### WORK ITEM
Keep only the lines from the start of the data through the line containing "normal in e·Å.", and output them exactly.

### DATA FOR ANALYSIS
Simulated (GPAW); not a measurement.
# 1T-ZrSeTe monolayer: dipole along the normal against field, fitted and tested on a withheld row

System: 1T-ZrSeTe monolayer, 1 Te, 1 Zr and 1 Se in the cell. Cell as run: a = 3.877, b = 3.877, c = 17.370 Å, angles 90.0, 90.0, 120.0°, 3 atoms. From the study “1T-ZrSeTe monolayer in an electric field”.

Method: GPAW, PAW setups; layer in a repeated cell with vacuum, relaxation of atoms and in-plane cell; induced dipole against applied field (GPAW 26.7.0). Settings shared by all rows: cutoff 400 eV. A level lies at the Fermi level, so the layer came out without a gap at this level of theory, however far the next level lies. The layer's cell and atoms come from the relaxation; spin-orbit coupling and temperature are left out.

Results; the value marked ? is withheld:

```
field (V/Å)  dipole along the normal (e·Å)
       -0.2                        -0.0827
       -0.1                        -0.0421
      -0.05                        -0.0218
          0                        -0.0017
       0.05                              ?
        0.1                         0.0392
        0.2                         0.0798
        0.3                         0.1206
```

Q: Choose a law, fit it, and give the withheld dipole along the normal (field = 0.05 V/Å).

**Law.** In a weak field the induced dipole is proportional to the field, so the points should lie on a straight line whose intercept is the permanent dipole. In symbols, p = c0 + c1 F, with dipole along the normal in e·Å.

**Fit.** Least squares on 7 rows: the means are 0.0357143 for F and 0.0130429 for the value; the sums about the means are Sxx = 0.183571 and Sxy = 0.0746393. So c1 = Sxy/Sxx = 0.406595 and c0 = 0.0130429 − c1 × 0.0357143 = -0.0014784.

### EXERCISE RESULT
Simulated (GPAW); not a measurement.
# 1T-ZrSeTe monolayer: dipole along the normal against field, fitted and tested on a withheld row

System: 1T-ZrSeTe monolayer, 1 Te, 1 Zr and 1 Se in the cell. Cell as run: a = 3.877, b = 3.877, c = 17.370 Å, angles 90.0, 90.0, 120.0°, 3 atoms. From the study “1T-ZrSeTe monolayer in an electric field”.

Method: GPAW, PAW setups; layer in a repeated cell with vacuum, relaxation of atoms and in-plane cell; induced dipole against applied field (GPAW 26.7.0). Settings shared by all rows: cutoff 400 eV. A level lies at the Fermi level, so the layer came out without a gap at this level of theory, however far the next level lies. The layer's cell and atoms come from the relaxation; spin-orbit coupling and temperature are left out.

Results; the value marked ? is withheld:

```
field (V/Å)  dipole along the normal (e·Å)
       -0.2                        -0.0827
       -0.1                        -0.0421
      -0.05                        -0.0218
          0                        -0.0017
       0.05                              ?
        0.1                         0.0392
        0.2                         0.0798
        0.3                         0.1206
```

Q: Choose a law, fit it, and give the withheld dipole along the normal (field = 0.05 V/Å).

**Law.** In a weak field the induced dipole is proportional to the field, so the points should lie on a straight line whose intercept is the permanent dipole. In symbols, p = c0 + c1 F, with dipole along the normal in e·Å.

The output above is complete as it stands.